### RECORD EXTRACTS
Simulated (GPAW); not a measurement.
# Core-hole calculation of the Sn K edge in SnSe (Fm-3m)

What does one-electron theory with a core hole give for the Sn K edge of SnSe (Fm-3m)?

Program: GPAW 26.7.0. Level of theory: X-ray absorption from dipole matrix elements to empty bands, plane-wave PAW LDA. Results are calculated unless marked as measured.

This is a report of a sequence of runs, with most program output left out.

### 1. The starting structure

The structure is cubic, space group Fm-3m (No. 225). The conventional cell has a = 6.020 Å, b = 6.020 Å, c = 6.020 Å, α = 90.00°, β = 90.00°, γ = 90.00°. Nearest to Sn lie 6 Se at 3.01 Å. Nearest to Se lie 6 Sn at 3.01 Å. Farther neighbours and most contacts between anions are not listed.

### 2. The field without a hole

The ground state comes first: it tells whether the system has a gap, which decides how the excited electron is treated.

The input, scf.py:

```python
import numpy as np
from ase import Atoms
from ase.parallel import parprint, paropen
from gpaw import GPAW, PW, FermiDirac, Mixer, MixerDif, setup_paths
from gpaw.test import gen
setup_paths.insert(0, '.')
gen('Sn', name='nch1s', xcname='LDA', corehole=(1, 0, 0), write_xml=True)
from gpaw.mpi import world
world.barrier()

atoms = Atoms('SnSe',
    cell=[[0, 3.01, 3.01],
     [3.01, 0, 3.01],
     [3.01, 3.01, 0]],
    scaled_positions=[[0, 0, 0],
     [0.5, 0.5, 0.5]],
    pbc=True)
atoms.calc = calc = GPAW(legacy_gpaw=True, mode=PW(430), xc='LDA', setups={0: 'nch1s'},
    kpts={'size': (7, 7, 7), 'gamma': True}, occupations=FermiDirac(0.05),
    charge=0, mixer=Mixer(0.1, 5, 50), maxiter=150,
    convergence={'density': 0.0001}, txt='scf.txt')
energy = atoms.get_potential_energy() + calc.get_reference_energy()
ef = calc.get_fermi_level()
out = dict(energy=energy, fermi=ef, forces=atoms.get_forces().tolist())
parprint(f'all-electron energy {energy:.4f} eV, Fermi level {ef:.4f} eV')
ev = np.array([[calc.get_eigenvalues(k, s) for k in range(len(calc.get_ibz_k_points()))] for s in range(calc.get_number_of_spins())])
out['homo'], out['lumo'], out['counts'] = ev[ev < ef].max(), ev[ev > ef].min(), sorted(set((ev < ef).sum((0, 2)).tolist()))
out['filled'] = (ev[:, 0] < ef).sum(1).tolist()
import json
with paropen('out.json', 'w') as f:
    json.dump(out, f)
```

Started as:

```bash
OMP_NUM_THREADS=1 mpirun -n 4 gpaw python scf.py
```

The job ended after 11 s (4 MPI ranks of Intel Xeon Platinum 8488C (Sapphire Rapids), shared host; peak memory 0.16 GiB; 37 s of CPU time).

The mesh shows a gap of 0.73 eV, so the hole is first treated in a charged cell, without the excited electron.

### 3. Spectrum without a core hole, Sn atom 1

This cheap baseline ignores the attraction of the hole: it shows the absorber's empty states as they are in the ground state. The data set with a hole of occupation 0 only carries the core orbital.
######

**WORK ITEM**
Nothing but the lines from the first line of the data through the line with "### 2. The field without a hole" should be returned, exactly as they appear, both ends included.

**WRITTEN REPLY**
Simulated (GPAW); not a measurement.
# Core-hole calculation of the Sn K edge in SnSe (Fm-3m)

What does one-electron theory with a core hole give for the Sn K edge of SnSe (Fm-3m)?

Program: GPAW 26.7.0. Level of theory: X-ray absorption from dipole matrix elements to empty bands, plane-wave PAW LDA. Results are calculated unless marked as measured.

This is a report of a sequence of runs, with most program output left out.

### 1. The starting structure

The structure is cubic, space group Fm-3m (No. 225). The conventional cell has a = 6.020 Å, b = 6.020 Å, c = 6.020 Å, α = 90.00°, β = 90.00°, γ = 90.00°. Nearest to Sn lie 6 Se at 3.01 Å. Nearest to Se lie 6 Sn at 3.01 Å. Farther neighbours and most contacts between anions are not listed.

### 2. The field without a hole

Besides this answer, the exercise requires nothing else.